Repeat the records. Leave nothing out.

_Information:_
● ● ● ●

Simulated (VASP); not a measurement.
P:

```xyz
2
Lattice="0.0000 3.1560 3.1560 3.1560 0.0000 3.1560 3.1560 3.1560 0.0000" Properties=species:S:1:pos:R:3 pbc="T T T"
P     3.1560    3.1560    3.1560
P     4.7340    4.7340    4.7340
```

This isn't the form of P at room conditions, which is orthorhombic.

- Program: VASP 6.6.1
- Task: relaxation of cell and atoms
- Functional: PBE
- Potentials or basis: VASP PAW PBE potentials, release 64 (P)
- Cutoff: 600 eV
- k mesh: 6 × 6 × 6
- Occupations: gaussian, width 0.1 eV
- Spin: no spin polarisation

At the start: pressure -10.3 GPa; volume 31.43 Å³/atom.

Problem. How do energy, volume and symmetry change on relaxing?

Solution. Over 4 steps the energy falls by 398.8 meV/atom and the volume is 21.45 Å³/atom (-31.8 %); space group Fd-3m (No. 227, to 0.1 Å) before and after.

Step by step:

● ● ● ●

_Expected answer:_
Simulated (VASP); not a measurement.
P:

```xyz
2
Lattice="0.0000 3.1560 3.1560 3.1560 0.0000 3.1560 3.1560 3.1560 0.0000" Properties=species:S:1:pos:R:3 pbc="T T T"
P     3.1560    3.1560    3.1560
P     4.7340    4.7340    4.7340
```

This isn't the form of P at room conditions, which is orthorhombic.

- Program: VASP 6.6.1
- Task: relaxation of cell and atoms
- Functional: PBE
- Potentials or basis: VASP PAW PBE potentials, release 64 (P)
- Cutoff: 600 eV
- k mesh: 6 × 6 × 6
- Occupations: gaussian, width 0.1 eV
- Spin: no spin polarisation

At the start: pressure -10.3 GPa; volume 31.43 Å³/atom.

Problem. How do energy, volume and symmetry change on relaxing?

Solution. Over 4 steps the energy falls by 398.8 meV/atom and the volume is 21.45 Å³/atom (-31.8 %); space group Fd-3m (No. 227, to 0.1 Å) before and after.

Step by step:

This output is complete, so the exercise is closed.